> ACTIVITY
Once you reach the line containing "The parent structure" in the data below, restate each line word for word up to and including the one containing "- Shortest interatomic distance = 1.953 Å".

======== ENTRIES PROVIDED ========
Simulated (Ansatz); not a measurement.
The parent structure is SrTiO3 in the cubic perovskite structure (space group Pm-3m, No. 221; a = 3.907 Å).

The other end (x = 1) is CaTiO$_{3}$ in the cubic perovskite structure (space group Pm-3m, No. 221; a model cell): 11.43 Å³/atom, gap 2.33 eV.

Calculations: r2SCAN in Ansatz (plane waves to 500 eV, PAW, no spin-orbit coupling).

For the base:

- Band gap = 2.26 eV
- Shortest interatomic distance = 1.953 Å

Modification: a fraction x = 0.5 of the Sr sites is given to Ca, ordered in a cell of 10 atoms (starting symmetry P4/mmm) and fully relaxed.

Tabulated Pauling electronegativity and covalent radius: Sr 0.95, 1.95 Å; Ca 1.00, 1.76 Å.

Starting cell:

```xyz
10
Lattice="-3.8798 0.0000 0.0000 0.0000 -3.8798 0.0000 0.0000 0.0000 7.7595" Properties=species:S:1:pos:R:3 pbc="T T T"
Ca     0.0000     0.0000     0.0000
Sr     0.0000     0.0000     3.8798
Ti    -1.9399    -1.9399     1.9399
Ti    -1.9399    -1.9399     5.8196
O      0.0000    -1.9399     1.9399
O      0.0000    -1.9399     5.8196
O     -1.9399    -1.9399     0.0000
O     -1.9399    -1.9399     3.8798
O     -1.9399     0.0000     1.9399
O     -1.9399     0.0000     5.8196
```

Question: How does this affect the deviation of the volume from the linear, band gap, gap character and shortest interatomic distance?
========

> WRITTEN ANSWER
The parent structure is SrTiO3 in the cubic perovskite structure (space group Pm-3m, No. 221; a = 3.907 Å).

The other end (x = 1) is CaTiO$_{3}$ in the cubic perovskite structure (space group Pm-3m, No. 221; a model cell): 11.43 Å³/atom, gap 2.33 eV.

Calculations: r2SCAN in Ansatz (plane waves to 500 eV, PAW, no spin-orbit coupling).

For the base:

- Band gap = 2.26 eV
- Shortest interatomic distance = 1.953 Å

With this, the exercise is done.